### Stored data

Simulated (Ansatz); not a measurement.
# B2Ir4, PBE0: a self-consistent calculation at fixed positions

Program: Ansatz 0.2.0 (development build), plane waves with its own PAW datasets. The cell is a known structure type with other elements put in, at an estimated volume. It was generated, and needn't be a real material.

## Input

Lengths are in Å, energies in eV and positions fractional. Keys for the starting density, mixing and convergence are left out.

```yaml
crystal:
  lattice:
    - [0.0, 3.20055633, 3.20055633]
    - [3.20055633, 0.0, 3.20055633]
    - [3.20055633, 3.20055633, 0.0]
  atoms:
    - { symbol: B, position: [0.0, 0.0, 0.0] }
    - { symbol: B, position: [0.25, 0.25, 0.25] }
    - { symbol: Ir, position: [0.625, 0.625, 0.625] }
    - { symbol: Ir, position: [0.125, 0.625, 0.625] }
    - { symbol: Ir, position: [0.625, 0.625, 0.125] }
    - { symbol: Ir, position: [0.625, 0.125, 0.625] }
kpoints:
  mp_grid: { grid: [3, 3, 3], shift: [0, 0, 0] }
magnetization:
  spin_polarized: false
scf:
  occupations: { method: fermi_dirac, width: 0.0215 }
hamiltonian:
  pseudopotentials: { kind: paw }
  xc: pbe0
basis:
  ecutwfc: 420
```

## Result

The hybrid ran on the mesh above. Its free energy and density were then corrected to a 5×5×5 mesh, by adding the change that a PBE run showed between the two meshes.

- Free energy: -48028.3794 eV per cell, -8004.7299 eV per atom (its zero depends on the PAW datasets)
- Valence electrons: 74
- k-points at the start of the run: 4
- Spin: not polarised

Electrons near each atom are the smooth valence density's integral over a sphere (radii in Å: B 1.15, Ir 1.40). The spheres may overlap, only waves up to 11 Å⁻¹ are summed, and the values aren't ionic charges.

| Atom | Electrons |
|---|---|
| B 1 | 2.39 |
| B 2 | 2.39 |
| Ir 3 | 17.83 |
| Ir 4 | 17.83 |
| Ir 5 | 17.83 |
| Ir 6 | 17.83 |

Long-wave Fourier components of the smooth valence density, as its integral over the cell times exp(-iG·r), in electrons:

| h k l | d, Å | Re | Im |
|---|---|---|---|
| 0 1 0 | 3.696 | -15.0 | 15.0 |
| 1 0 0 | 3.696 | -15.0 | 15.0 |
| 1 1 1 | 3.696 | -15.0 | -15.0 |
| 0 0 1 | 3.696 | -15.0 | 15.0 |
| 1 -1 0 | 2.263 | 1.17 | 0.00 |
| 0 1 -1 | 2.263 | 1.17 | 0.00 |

######

Exercise
Using the data above, extract exactly the lines from the one that holds "Long-wave Fourier components" to the one that holds "0 | 2.263 | 1.17 | 0.00 |", both ends included, and no others.

Response box
Long-wave Fourier components of the smooth valence density, as its integral over the cell times exp(-iG·r), in electrons:

| h k l | d, Å | Re | Im |
|---|---|---|---|
| 0 1 0 | 3.696 | -15.0 | 15.0 |
| 1 0 0 | 3.696 | -15.0 | 15.0 |
| 1 1 1 | 3.696 | -15.0 | -15.0 |
| 0 0 1 | 3.696 | -15.0 | 15.0 |
| 1 -1 0 | 2.263 | 1.17 | 0.00 |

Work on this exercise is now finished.